:: THE DATA ::
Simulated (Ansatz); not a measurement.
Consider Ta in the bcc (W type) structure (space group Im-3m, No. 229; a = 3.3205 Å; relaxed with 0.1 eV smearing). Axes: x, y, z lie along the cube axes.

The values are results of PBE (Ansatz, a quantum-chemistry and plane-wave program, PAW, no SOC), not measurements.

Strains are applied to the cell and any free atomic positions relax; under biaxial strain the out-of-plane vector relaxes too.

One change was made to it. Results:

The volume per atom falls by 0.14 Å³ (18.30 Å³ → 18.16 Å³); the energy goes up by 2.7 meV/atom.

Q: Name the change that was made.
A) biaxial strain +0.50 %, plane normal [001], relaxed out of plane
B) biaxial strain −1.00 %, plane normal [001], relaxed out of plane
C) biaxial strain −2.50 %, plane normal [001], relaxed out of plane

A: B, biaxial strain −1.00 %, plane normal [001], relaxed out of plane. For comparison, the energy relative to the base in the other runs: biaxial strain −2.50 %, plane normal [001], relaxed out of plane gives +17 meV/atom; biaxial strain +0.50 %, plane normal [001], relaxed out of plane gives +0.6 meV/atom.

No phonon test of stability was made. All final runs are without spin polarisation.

:: EXERCISE ::
Give the entries again exactly as they stand.

:: TASK OUTPUT ::
Simulated (Ansatz); not a measurement.
Consider Ta in the bcc (W type) structure (space group Im-3m, No. 229; a = 3.3205 Å; relaxed with 0.1 eV smearing). Axes: x, y, z lie along the cube axes.

The values are results of PBE (Ansatz, a quantum-chemistry and plane-wave program, PAW, no SOC), not measurements.

Strains are applied to the cell and any free atomic positions relax; under biaxial strain the out-of-plane vector relaxes too.

One change was made to it. Results:

The volume per atom falls by 0.14 Å³ (18.30 Å³ → 18.16 Å³); the energy goes up by 2.7 meV/atom.

Q: Name the change that was made.
A) biaxial strain +0.50 %, plane normal [001], relaxed out of plane
B) biaxial strain −1.00 %, plane normal [001], relaxed out of plane
C) biaxial strain −2.50 %, plane normal [001], relaxed out of plane

A: B, biaxial strain −1.00 %, plane normal [001], relaxed out of plane. For comparison, the energy relative to the base in the other runs: biaxial strain −2.50 %, plane normal [001], relaxed out of plane gives +17 meV/atom; biaxial strain +0.50 %, plane normal [001], relaxed out of plane gives +0.6 meV/atom.

No phonon test of stability was made. All final runs are without spin polarisation.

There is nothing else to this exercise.